● **Data for review**:
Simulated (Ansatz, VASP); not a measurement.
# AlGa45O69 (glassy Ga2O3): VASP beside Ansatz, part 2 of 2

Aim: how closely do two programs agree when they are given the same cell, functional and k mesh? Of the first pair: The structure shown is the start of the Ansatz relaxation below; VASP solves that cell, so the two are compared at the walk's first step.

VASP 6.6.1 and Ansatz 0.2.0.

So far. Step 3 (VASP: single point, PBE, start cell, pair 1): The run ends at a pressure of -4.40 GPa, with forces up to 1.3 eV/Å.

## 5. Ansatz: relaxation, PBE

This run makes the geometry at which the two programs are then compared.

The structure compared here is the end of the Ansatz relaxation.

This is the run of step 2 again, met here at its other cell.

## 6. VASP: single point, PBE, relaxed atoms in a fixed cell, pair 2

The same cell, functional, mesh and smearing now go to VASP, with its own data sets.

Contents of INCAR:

● **Requirement**: Copy each line of the listing verbatim.

● **Exercise output**:
Simulated (Ansatz, VASP); not a measurement.
# AlGa45O69 (glassy Ga2O3): VASP beside Ansatz, part 2 of 2

Aim: how closely do two programs agree when they are given the same cell, functional and k mesh? Of the first pair: The structure shown is the start of the Ansatz relaxation below; VASP solves that cell, so the two are compared at the walk's first step.

VASP 6.6.1 and Ansatz 0.2.0.

So far. Step 3 (VASP: single point, PBE, start cell, pair 1): The run ends at a pressure of -4.40 GPa, with forces up to 1.3 eV/Å.

## 5. Ansatz: relaxation, PBE

This run makes the geometry at which the two programs are then compared.

The structure compared here is the end of the Ansatz relaxation.

This is the run of step 2 again, met here at its other cell.

## 6. VASP: single point, PBE, relaxed atoms in a fixed cell, pair 2

The same cell, functional, mesh and smearing now go to VASP, with its own data sets.

Contents of INCAR:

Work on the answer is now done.